### ASSIGNED TASK
The output should match the data below line for line.

§ §

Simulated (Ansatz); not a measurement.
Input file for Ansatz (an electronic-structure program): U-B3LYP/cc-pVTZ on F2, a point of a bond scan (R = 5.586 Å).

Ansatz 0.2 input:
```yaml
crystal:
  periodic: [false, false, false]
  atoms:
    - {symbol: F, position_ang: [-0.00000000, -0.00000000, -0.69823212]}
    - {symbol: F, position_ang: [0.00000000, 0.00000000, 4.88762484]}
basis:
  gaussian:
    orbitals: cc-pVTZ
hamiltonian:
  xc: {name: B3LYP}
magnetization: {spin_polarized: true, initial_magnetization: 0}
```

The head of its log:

§ §

### TASK RESPONSE
Simulated (Ansatz); not a measurement.
Input file for Ansatz (an electronic-structure program): U-B3LYP/cc-pVTZ on F2, a point of a bond scan (R = 5.586 Å).

Ansatz 0.2 input:
```yaml
crystal:
  periodic: [false, false, false]
  atoms:
    - {symbol: F, position_ang: [-0.00000000, -0.00000000, -0.69823212]}
    - {symbol: F, position_ang: [0.00000000, 0.00000000, 4.88762484]}
basis:
  gaussian:
    orbitals: cc-pVTZ
hamiltonian:
  xc: {name: B3LYP}
magnetization: {spin_polarized: true, initial_magnetization: 0}
```

The head of its log:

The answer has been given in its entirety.